### ASSIGNMENT
Line by line, the entries below are to be reproduced unaltered.

### RAW DATA
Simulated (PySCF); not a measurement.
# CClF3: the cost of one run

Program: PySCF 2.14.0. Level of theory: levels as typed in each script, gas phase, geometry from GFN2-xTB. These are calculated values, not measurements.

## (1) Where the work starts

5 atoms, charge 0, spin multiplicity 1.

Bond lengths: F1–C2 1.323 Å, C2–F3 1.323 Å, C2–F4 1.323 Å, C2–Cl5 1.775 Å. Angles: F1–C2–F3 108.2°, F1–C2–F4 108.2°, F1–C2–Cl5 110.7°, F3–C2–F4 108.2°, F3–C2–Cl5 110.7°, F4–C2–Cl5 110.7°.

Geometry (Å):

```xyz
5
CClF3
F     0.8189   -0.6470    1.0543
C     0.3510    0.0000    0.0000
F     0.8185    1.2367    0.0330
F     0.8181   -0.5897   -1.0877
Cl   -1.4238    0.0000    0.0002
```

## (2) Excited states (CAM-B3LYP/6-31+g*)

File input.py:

### EXERCISE OUTPUT
Simulated (PySCF); not a measurement.
# CClF3: the cost of one run

Program: PySCF 2.14.0. Level of theory: levels as typed in each script, gas phase, geometry from GFN2-xTB. These are calculated values, not measurements.

## (1) Where the work starts

5 atoms, charge 0, spin multiplicity 1.

Bond lengths: F1–C2 1.323 Å, C2–F3 1.323 Å, C2–F4 1.323 Å, C2–Cl5 1.775 Å. Angles: F1–C2–F3 108.2°, F1–C2–F4 108.2°, F1–C2–Cl5 110.7°, F3–C2–F4 108.2°, F3–C2–Cl5 110.7°, F4–C2–Cl5 110.7°.

Geometry (Å):

```xyz
5
CClF3
F     0.8189   -0.6470    1.0543
C     0.3510    0.0000    0.0000
F     0.8185    1.2367    0.0330
F     0.8181   -0.5897   -1.0877
Cl   -1.4238    0.0000    0.0002
```

## (2) Excited states (CAM-B3LYP/6-31+g*)

File input.py:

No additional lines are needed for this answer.